SUPPLIED ENTRIES:
■ ■ ■ ■ ■

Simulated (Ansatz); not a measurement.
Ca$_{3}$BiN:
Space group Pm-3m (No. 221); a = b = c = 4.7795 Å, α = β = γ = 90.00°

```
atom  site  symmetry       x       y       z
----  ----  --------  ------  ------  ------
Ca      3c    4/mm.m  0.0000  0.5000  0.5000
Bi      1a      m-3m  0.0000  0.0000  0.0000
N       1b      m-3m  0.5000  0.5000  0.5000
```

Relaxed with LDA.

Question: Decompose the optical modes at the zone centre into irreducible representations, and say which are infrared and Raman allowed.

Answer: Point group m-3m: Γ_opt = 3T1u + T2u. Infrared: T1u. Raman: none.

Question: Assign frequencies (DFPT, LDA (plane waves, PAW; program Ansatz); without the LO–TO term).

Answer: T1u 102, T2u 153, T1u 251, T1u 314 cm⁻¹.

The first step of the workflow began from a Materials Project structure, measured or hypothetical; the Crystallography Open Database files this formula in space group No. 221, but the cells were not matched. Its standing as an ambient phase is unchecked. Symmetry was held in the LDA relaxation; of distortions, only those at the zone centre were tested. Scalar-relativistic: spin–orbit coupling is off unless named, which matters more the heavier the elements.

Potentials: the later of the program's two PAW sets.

■ ■ ■ ■ ■

Give back exactly the lines from the beginning of the records through the line containing "Question: Decompose the", and only those.

Simulated (Ansatz); not a measurement.
Ca$_{3}$BiN:
Space group Pm-3m (No. 221); a = b = c = 4.7795 Å, α = β = γ = 90.00°

```
atom  site  symmetry       x       y       z
----  ----  --------  ------  ------  ------
Ca      3c    4/mm.m  0.0000  0.5000  0.5000
Bi      1a      m-3m  0.0000  0.0000  0.0000
N       1b      m-3m  0.5000  0.5000  0.5000
```

Relaxed with LDA.

Question: Decompose the optical modes at the zone centre into irreducible representations, and say which are infrared and Raman allowed.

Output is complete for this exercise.